━━━

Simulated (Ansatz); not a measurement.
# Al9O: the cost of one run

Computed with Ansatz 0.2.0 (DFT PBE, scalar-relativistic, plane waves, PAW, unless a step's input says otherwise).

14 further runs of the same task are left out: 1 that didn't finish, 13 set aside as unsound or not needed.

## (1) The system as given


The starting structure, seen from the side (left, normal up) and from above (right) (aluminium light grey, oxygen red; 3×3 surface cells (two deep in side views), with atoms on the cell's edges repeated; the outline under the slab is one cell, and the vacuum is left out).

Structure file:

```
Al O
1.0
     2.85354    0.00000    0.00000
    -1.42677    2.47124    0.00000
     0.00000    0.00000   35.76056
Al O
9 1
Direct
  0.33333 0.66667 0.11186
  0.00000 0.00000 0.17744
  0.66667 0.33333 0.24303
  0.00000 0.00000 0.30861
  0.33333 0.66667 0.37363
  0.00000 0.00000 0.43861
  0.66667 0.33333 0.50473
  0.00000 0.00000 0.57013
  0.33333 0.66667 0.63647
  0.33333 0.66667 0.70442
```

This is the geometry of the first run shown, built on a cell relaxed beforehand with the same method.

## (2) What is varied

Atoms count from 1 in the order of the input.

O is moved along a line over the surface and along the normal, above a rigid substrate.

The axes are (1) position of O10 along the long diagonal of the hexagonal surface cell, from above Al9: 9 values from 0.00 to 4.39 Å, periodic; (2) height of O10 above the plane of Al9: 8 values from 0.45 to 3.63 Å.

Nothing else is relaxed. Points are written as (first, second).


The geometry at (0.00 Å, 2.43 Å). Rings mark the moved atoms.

━━━

» **Assignment**
Exactly as they stand, set down the lines from the top of the data through the line with "## (1) The system as given".

» **Response box**
Simulated (Ansatz); not a measurement.
# Al9O: the cost of one run

Computed with Ansatz 0.2.0 (DFT PBE, scalar-relativistic, plane waves, PAW, unless a step's input says otherwise).

14 further runs of the same task are left out: 1 that didn't finish, 13 set aside as unsound or not needed.

## (1) The system as given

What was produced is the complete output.